**Entries provided:**
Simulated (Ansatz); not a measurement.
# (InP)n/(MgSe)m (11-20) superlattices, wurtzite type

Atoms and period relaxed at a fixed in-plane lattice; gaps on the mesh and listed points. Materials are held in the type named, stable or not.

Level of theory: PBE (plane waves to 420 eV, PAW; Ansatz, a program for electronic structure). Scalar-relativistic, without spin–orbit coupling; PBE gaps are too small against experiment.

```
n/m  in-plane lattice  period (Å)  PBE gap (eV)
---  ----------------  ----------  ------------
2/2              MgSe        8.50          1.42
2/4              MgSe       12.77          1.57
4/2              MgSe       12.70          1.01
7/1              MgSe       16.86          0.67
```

**Work request:** Each line of the data above must be restated word for word.

**Written reply:**
Simulated (Ansatz); not a measurement.
# (InP)n/(MgSe)m (11-20) superlattices, wurtzite type

Atoms and period relaxed at a fixed in-plane lattice; gaps on the mesh and listed points. Materials are held in the type named, stable or not.

Level of theory: PBE (plane waves to 420 eV, PAW; Ansatz, a program for electronic structure). Scalar-relativistic, without spin–orbit coupling; PBE gaps are too small against experiment.

```
n/m  in-plane lattice  period (Å)  PBE gap (eV)
---  ----------------  ----------  ------------
2/2              MgSe        8.50          1.42
2/4              MgSe       12.77          1.57
4/2              MgSe       12.70          1.01
7/1              MgSe       16.86          0.67
```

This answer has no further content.